----------

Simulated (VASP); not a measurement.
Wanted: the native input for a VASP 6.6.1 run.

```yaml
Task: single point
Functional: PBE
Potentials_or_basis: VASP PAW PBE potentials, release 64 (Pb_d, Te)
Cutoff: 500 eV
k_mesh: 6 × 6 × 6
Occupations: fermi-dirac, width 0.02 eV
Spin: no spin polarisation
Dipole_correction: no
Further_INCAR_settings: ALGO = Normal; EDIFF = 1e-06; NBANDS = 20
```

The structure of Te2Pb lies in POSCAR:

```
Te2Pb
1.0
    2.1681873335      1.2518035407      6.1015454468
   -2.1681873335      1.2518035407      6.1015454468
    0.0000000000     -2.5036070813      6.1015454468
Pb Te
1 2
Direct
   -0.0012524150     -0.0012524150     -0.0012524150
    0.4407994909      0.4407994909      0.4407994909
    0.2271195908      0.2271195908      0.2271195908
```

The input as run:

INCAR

----------

- Action item -
Your answer must be an exact copy of every record.

- Your solution -
Simulated (VASP); not a measurement.
Wanted: the native input for a VASP 6.6.1 run.

```yaml
Task: single point
Functional: PBE
Potentials_or_basis: VASP PAW PBE potentials, release 64 (Pb_d, Te)
Cutoff: 500 eV
k_mesh: 6 × 6 × 6
Occupations: fermi-dirac, width 0.02 eV
Spin: no spin polarisation
Dipole_correction: no
Further_INCAR_settings: ALGO = Normal; EDIFF = 1e-06; NBANDS = 20
```

The structure of Te2Pb lies in POSCAR:

```
Te2Pb
1.0
    2.1681873335      1.2518035407      6.1015454468
   -2.1681873335      1.2518035407      6.1015454468
    0.0000000000     -2.5036070813      6.1015454468
Pb Te
1 2
Direct
   -0.0012524150     -0.0012524150     -0.0012524150
    0.4407994909      0.4407994909      0.4407994909
    0.2271195908      0.2271195908      0.2271195908
```

The input as run:

INCAR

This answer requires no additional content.